RECORDED DATA ::
******

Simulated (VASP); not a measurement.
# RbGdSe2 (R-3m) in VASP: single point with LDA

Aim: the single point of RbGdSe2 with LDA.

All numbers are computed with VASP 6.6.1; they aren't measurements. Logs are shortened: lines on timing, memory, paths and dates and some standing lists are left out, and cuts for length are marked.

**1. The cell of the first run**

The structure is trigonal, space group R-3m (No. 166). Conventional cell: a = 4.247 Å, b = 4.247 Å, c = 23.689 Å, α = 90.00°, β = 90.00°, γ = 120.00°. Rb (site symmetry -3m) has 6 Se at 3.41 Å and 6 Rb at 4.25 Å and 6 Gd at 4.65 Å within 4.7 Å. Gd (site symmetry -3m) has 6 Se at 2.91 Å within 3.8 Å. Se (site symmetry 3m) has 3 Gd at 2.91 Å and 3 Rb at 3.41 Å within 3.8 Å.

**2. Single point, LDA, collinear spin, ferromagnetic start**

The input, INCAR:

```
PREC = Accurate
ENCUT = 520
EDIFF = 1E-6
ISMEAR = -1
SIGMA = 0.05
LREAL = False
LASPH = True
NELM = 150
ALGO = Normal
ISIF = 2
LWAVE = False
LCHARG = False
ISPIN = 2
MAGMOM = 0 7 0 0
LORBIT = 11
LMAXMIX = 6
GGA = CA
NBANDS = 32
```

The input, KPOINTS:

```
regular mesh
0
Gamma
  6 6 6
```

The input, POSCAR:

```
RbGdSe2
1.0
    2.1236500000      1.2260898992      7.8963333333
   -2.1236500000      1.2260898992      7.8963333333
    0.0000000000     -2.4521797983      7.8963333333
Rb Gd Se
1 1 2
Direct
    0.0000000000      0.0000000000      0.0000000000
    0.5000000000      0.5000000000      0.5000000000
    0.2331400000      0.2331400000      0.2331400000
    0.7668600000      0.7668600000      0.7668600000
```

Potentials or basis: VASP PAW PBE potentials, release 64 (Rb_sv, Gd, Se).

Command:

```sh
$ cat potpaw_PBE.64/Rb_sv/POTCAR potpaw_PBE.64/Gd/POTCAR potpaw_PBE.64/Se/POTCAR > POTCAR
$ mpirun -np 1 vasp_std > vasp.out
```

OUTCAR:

******

ACTION ITEM ::
Nothing but the lines from the first line of the data through the line with "the first run**" should be returned, exactly as they appear, both ends included.

WORKED SOLUTION ::
Simulated (VASP); not a measurement.
# RbGdSe2 (R-3m) in VASP: single point with LDA

Aim: the single point of RbGdSe2 with LDA.

All numbers are computed with VASP 6.6.1; they aren't measurements. Logs are shortened: lines on timing, memory, paths and dates and some standing lists are left out, and cuts for length are marked.

**1. The cell of the first run**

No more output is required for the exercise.